REQUIRED ACTION: All lines up to and including the one that contains "- Energy extrapolated" are to be transcribed exactly, starting from the first line of the records.

DATASET:
•••••
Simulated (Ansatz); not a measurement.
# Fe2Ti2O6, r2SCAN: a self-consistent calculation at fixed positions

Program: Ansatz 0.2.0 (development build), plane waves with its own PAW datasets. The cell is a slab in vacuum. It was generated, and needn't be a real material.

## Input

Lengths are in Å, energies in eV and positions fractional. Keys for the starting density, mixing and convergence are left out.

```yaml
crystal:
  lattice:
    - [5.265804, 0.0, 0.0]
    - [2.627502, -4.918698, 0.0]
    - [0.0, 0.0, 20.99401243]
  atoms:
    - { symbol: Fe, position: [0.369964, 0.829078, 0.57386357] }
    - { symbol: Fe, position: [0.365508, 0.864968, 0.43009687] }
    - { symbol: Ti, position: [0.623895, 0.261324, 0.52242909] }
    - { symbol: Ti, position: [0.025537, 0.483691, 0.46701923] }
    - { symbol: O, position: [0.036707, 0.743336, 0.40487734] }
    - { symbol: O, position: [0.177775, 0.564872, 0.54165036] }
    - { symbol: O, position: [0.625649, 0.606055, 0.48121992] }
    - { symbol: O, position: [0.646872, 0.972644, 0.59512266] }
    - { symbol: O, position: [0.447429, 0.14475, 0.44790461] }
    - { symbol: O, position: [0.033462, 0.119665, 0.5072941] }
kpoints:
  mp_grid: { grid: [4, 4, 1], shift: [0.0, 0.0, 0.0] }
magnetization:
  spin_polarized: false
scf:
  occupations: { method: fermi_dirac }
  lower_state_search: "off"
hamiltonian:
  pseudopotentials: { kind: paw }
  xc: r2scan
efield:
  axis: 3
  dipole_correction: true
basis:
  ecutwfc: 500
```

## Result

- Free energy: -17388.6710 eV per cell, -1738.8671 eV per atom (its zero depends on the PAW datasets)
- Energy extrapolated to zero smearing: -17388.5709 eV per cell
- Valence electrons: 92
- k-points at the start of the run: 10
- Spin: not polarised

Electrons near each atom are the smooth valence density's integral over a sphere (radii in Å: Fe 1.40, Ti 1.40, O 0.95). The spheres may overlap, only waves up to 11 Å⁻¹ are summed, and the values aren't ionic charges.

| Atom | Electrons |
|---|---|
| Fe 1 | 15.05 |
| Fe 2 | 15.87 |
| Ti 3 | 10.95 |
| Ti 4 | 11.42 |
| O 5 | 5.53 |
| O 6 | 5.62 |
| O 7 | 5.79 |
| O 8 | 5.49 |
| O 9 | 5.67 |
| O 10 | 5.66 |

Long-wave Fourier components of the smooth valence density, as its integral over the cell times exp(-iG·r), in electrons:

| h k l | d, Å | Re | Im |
•••••

TASK ANSWER:
Simulated (Ansatz); not a measurement.
# Fe2Ti2O6, r2SCAN: a self-consistent calculation at fixed positions

Program: Ansatz 0.2.0 (development build), plane waves with its own PAW datasets. The cell is a slab in vacuum. It was generated, and needn't be a real material.

## Input

Lengths are in Å, energies in eV and positions fractional. Keys for the starting density, mixing and convergence are left out.

```yaml
crystal:
  lattice:
    - [5.265804, 0.0, 0.0]
    - [2.627502, -4.918698, 0.0]
    - [0.0, 0.0, 20.99401243]
  atoms:
    - { symbol: Fe, position: [0.369964, 0.829078, 0.57386357] }
    - { symbol: Fe, position: [0.365508, 0.864968, 0.43009687] }
    - { symbol: Ti, position: [0.623895, 0.261324, 0.52242909] }
    - { symbol: Ti, position: [0.025537, 0.483691, 0.46701923] }
    - { symbol: O, position: [0.036707, 0.743336, 0.40487734] }
    - { symbol: O, position: [0.177775, 0.564872, 0.54165036] }
    - { symbol: O, position: [0.625649, 0.606055, 0.48121992] }
    - { symbol: O, position: [0.646872, 0.972644, 0.59512266] }
    - { symbol: O, position: [0.447429, 0.14475, 0.44790461] }
    - { symbol: O, position: [0.033462, 0.119665, 0.5072941] }
kpoints:
  mp_grid: { grid: [4, 4, 1], shift: [0.0, 0.0, 0.0] }
magnetization:
  spin_polarized: false
scf:
  occupations: { method: fermi_dirac }
  lower_state_search: "off"
hamiltonian:
  pseudopotentials: { kind: paw }
  xc: r2scan
efield:
  axis: 3
  dipole_correction: true
basis:
  ecutwfc: 500
```

## Result

- Free energy: -17388.6710 eV per cell, -1738.8671 eV per atom (its zero depends on the PAW datasets)
- Energy extrapolated to zero smearing: -17388.5709 eV per cell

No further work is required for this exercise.